Work request: Every line of the material must be reproduced exactly.

Extracted material:
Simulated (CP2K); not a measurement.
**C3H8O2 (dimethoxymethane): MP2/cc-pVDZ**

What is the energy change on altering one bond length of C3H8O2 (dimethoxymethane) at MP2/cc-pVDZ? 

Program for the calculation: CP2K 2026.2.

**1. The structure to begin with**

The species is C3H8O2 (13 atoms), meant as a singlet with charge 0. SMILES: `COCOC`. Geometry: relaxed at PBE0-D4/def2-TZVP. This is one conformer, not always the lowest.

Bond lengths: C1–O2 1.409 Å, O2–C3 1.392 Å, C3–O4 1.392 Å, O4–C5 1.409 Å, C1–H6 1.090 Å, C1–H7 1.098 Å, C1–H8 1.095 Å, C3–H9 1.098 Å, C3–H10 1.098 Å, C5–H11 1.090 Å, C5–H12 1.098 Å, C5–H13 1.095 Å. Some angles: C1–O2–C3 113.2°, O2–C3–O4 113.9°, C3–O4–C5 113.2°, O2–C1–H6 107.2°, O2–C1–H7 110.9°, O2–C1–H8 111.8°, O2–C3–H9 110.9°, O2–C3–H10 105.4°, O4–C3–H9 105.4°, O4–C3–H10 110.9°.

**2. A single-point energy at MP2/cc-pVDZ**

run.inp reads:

Solution:
Simulated (CP2K); not a measurement.
**C3H8O2 (dimethoxymethane): MP2/cc-pVDZ**

What is the energy change on altering one bond length of C3H8O2 (dimethoxymethane) at MP2/cc-pVDZ? 

Program for the calculation: CP2K 2026.2.

**1. The structure to begin with**

The species is C3H8O2 (13 atoms), meant as a singlet with charge 0. SMILES: `COCOC`. Geometry: relaxed at PBE0-D4/def2-TZVP. This is one conformer, not always the lowest.

Bond lengths: C1–O2 1.409 Å, O2–C3 1.392 Å, C3–O4 1.392 Å, O4–C5 1.409 Å, C1–H6 1.090 Å, C1–H7 1.098 Å, C1–H8 1.095 Å, C3–H9 1.098 Å, C3–H10 1.098 Å, C5–H11 1.090 Å, C5–H12 1.098 Å, C5–H13 1.095 Å. Some angles: C1–O2–C3 113.2°, O2–C3–O4 113.9°, C3–O4–C5 113.2°, O2–C1–H6 107.2°, O2–C1–H7 110.9°, O2–C1–H8 111.8°, O2–C3–H9 110.9°, O2–C3–H10 105.4°, O4–C3–H9 105.4°, O4–C3–H10 110.9°.

**2. A single-point energy at MP2/cc-pVDZ**

run.inp reads:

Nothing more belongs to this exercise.